_Requirement_
Please retype the records below exactly, from the first line down to and including the line with "- Spin: not polarised".

_Listed records_
= Beginning of Section =
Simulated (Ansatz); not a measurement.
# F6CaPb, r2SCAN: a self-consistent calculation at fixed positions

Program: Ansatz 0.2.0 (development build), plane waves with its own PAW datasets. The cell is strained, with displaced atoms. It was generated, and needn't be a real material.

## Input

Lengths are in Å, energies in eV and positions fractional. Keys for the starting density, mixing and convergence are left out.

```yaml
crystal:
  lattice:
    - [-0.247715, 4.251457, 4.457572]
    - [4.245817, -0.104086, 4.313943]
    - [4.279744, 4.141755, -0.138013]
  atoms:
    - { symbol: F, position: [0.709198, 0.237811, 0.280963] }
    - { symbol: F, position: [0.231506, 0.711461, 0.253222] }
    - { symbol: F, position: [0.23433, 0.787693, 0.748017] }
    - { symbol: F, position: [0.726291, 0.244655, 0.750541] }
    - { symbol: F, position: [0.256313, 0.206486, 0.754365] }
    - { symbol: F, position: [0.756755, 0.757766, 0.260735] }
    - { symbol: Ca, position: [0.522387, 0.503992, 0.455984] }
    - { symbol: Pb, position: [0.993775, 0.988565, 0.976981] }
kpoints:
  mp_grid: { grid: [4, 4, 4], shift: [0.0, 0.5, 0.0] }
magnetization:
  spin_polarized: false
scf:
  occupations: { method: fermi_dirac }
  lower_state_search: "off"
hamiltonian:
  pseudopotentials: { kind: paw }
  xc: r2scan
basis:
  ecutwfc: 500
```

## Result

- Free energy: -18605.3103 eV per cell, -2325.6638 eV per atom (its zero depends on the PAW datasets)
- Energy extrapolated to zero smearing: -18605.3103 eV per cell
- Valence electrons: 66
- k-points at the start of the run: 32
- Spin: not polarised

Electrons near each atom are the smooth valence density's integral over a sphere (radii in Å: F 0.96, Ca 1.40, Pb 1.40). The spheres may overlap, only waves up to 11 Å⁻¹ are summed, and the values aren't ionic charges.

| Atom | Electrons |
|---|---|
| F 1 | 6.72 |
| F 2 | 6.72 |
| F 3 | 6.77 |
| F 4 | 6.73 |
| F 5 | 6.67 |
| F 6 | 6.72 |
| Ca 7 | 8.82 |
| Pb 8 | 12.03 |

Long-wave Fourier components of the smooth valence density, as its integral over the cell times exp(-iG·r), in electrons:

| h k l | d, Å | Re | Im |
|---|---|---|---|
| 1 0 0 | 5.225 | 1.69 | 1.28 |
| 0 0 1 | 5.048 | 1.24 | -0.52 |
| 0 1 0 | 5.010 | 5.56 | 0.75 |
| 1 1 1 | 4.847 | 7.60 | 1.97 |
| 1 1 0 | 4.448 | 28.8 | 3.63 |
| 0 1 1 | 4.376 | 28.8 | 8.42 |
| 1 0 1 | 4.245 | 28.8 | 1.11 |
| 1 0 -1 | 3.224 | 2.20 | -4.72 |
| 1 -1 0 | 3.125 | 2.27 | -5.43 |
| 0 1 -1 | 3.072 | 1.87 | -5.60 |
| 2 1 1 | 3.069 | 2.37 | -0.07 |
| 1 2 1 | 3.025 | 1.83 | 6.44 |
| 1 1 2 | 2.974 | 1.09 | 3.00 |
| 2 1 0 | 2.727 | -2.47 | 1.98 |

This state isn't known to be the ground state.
= End of Section =

_Exercise answer_
Simulated (Ansatz); not a measurement.
# F6CaPb, r2SCAN: a self-consistent calculation at fixed positions

Program: Ansatz 0.2.0 (development build), plane waves with its own PAW datasets. The cell is strained, with displaced atoms. It was generated, and needn't be a real material.

## Input

Lengths are in Å, energies in eV and positions fractional. Keys for the starting density, mixing and convergence are left out.

```yaml
crystal:
  lattice:
    - [-0.247715, 4.251457, 4.457572]
    - [4.245817, -0.104086, 4.313943]
    - [4.279744, 4.141755, -0.138013]
  atoms:
    - { symbol: F, position: [0.709198, 0.237811, 0.280963] }
    - { symbol: F, position: [0.231506, 0.711461, 0.253222] }
    - { symbol: F, position: [0.23433, 0.787693, 0.748017] }
    - { symbol: F, position: [0.726291, 0.244655, 0.750541] }
    - { symbol: F, position: [0.256313, 0.206486, 0.754365] }
    - { symbol: F, position: [0.756755, 0.757766, 0.260735] }
    - { symbol: Ca, position: [0.522387, 0.503992, 0.455984] }
    - { symbol: Pb, position: [0.993775, 0.988565, 0.976981] }
kpoints:
  mp_grid: { grid: [4, 4, 4], shift: [0.0, 0.5, 0.0] }
magnetization:
  spin_polarized: false
scf:
  occupations: { method: fermi_dirac }
  lower_state_search: "off"
hamiltonian:
  pseudopotentials: { kind: paw }
  xc: r2scan
basis:
  ecutwfc: 500
```

## Result

- Free energy: -18605.3103 eV per cell, -2325.6638 eV per atom (its zero depends on the PAW datasets)
- Energy extrapolated to zero smearing: -18605.3103 eV per cell
- Valence electrons: 66
- k-points at the start of the run: 32
- Spin: not polarised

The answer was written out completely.